--- Brief ---
Start at the line with "Here is a job for xtb." in the records below, stop at the line with "Problem. Predict the", and return every line in that span exactly, the two end lines included.

·····

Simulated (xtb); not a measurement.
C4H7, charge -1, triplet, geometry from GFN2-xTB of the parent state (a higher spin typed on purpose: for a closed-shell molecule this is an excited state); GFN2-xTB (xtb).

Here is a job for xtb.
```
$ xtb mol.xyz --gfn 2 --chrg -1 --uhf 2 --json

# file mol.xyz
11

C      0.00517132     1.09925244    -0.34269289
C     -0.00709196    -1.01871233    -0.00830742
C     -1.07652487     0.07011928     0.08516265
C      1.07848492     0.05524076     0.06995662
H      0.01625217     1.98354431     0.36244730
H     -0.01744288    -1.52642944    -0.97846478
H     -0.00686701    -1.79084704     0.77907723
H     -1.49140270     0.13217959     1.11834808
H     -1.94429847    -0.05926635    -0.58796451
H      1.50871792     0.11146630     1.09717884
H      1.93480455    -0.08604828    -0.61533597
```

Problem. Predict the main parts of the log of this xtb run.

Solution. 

·····

--- Written reply ---
Here is a job for xtb.
```
$ xtb mol.xyz --gfn 2 --chrg -1 --uhf 2 --json

# file mol.xyz
11

C      0.00517132     1.09925244    -0.34269289
C     -0.00709196    -1.01871233    -0.00830742
C     -1.07652487     0.07011928     0.08516265
C      1.07848492     0.05524076     0.06995662
H      0.01625217     1.98354431     0.36244730
H     -0.01744288    -1.52642944    -0.97846478
H     -0.00686701    -1.79084704     0.77907723
H     -1.49140270     0.13217959     1.11834808
H     -1.94429847    -0.05926635    -0.58796451
H      1.50871792     0.11146630     1.09717884
H      1.93480455    -0.08604828    -0.61533597
```

Problem. Predict the main parts of the log of this xtb run.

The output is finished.